★ ★ ★ ★

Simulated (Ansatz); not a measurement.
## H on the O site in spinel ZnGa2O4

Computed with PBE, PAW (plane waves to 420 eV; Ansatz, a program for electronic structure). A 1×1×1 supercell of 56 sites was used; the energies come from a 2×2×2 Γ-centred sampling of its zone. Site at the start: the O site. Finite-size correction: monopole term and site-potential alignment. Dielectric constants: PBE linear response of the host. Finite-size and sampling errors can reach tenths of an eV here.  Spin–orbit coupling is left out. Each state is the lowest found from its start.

★ ★ ★ ★

▶ [REQUIRED ACTION] Restate the entries above. Match them exactly.

▶ [TASK RESPONSE]
Simulated (Ansatz); not a measurement.
## H on the O site in spinel ZnGa2O4

Computed with PBE, PAW (plane waves to 420 eV; Ansatz, a program for electronic structure). A 1×1×1 supercell of 56 sites was used; the energies come from a 2×2×2 Γ-centred sampling of its zone. Site at the start: the O site. Finite-size correction: monopole term and site-potential alignment. Dielectric constants: PBE linear response of the host. Finite-size and sampling errors can reach tenths of an eV here.  Spin–orbit coupling is left out. Each state is the lowest found from its start.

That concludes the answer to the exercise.